*** EXERCISE DATA Section Begins ***

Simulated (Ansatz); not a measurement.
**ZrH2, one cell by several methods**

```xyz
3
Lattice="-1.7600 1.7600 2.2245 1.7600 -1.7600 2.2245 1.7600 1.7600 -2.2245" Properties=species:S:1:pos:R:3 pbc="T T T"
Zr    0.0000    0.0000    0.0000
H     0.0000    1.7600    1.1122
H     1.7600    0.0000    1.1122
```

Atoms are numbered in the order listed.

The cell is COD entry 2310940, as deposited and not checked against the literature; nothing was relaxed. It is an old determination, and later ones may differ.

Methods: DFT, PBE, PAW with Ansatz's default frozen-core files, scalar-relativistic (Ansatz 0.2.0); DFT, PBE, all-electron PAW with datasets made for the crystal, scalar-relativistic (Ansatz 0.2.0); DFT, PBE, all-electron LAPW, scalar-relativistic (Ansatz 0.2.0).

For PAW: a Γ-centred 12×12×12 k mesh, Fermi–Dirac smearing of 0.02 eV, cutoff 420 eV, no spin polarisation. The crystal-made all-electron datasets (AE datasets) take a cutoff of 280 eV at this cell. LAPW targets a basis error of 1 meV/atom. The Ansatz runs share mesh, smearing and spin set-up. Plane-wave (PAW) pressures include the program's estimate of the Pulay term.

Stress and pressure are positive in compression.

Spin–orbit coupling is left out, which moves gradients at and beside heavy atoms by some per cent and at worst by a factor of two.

*** EXERCISE DATA Section Ends ***

EXERCISE | Retype exactly the lines from the start of the entries through the one with "Stress and pressure"; include both ends.

TASK RESPONSE |
Simulated (Ansatz); not a measurement.
**ZrH2, one cell by several methods**

```xyz
3
Lattice="-1.7600 1.7600 2.2245 1.7600 -1.7600 2.2245 1.7600 1.7600 -2.2245" Properties=species:S:1:pos:R:3 pbc="T T T"
Zr    0.0000    0.0000    0.0000
H     0.0000    1.7600    1.1122
H     1.7600    0.0000    1.1122
```

Atoms are numbered in the order listed.

The cell is COD entry 2310940, as deposited and not checked against the literature; nothing was relaxed. It is an old determination, and later ones may differ.

Methods: DFT, PBE, PAW with Ansatz's default frozen-core files, scalar-relativistic (Ansatz 0.2.0); DFT, PBE, all-electron PAW with datasets made for the crystal, scalar-relativistic (Ansatz 0.2.0); DFT, PBE, all-electron LAPW, scalar-relativistic (Ansatz 0.2.0).

For PAW: a Γ-centred 12×12×12 k mesh, Fermi–Dirac smearing of 0.02 eV, cutoff 420 eV, no spin polarisation. The crystal-made all-electron datasets (AE datasets) take a cutoff of 280 eV at this cell. LAPW targets a basis error of 1 meV/atom. The Ansatz runs share mesh, smearing and spin set-up. Plane-wave (PAW) pressures include the program's estimate of the Pulay term.

Stress and pressure are positive in compression.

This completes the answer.